▶ Work instruction
Repeat the data below in full and exactly.

■ ■ ■

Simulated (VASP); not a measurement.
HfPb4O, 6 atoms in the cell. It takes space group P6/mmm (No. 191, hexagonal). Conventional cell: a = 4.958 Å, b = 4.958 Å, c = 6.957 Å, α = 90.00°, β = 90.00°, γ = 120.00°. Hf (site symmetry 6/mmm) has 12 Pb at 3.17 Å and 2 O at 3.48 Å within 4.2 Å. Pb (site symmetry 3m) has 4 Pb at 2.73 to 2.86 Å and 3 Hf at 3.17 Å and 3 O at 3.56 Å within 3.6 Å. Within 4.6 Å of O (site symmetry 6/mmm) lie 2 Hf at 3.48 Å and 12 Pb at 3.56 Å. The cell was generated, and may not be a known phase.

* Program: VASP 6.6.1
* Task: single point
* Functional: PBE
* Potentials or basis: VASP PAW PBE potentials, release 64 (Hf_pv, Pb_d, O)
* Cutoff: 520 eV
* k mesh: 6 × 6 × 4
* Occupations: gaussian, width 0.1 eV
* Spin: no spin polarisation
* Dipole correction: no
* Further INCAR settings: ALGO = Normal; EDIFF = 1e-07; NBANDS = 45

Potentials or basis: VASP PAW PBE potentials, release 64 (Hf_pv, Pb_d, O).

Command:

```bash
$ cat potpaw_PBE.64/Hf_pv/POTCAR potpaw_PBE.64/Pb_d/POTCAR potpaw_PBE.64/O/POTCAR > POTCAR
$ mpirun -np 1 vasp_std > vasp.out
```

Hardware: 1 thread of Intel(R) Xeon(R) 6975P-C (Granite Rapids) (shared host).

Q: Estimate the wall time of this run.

■ ■ ■

▶ Problem solution
Simulated (VASP); not a measurement.
HfPb4O, 6 atoms in the cell. It takes space group P6/mmm (No. 191, hexagonal). Conventional cell: a = 4.958 Å, b = 4.958 Å, c = 6.957 Å, α = 90.00°, β = 90.00°, γ = 120.00°. Hf (site symmetry 6/mmm) has 12 Pb at 3.17 Å and 2 O at 3.48 Å within 4.2 Å. Pb (site symmetry 3m) has 4 Pb at 2.73 to 2.86 Å and 3 Hf at 3.17 Å and 3 O at 3.56 Å within 3.6 Å. Within 4.6 Å of O (site symmetry 6/mmm) lie 2 Hf at 3.48 Å and 12 Pb at 3.56 Å. The cell was generated, and may not be a known phase.

* Program: VASP 6.6.1
* Task: single point
* Functional: PBE
* Potentials or basis: VASP PAW PBE potentials, release 64 (Hf_pv, Pb_d, O)
* Cutoff: 520 eV
* k mesh: 6 × 6 × 4
* Occupations: gaussian, width 0.1 eV
* Spin: no spin polarisation
* Dipole correction: no
* Further INCAR settings: ALGO = Normal; EDIFF = 1e-07; NBANDS = 45

Potentials or basis: VASP PAW PBE potentials, release 64 (Hf_pv, Pb_d, O).

Command:

```bash
$ cat potpaw_PBE.64/Hf_pv/POTCAR potpaw_PBE.64/Pb_d/POTCAR potpaw_PBE.64/O/POTCAR > POTCAR
$ mpirun -np 1 vasp_std > vasp.out
```

Hardware: 1 thread of Intel(R) Xeon(R) 6975P-C (Granite Rapids) (shared host).

Q: Estimate the wall time of this run.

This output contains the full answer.